_EXERCISE_. In the entries below, which lines run from the one containing "quantity | value |" to the one containing "495 km/mol |"? Copy exactly those lines, ends included, and no others.

_DATASET EXCERPTS_.
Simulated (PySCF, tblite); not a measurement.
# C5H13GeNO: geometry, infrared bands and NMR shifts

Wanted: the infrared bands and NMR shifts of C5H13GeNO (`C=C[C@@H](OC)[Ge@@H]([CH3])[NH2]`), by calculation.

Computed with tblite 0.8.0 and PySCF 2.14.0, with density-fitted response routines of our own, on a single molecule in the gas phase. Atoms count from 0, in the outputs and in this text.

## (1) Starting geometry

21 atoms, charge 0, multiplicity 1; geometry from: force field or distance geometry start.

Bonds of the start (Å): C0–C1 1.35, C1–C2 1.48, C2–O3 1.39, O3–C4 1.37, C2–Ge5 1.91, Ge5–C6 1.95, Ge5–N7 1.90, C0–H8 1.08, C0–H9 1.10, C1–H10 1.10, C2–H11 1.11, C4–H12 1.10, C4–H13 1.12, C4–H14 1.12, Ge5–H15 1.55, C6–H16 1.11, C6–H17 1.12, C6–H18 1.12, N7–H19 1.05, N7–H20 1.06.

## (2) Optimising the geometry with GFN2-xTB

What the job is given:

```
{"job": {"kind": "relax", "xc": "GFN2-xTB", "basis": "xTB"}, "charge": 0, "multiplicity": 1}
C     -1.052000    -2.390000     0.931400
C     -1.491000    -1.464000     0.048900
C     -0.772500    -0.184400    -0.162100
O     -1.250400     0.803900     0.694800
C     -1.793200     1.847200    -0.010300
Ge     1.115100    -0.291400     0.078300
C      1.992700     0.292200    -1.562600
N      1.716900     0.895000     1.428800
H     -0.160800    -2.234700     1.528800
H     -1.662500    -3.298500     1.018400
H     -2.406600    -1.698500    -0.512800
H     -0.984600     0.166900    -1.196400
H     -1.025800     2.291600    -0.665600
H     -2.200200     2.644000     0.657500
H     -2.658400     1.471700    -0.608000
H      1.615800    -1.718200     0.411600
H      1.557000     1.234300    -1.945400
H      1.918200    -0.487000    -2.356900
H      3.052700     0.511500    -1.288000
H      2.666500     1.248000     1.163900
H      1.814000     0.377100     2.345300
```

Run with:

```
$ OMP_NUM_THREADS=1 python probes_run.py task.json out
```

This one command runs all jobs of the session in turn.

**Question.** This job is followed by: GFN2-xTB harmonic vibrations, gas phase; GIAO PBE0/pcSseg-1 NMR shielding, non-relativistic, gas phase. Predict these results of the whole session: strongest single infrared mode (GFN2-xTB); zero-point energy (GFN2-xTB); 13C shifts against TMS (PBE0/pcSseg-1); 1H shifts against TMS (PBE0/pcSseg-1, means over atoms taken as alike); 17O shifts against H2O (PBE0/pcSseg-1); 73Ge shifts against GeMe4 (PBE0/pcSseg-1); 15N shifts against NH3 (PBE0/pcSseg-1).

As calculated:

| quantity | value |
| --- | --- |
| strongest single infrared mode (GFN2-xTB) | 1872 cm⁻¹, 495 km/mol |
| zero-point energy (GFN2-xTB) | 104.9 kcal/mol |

_EXERCISE RESULT_.
| quantity | value |
| --- | --- |
| strongest single infrared mode (GFN2-xTB) | 1872 cm⁻¹, 495 km/mol |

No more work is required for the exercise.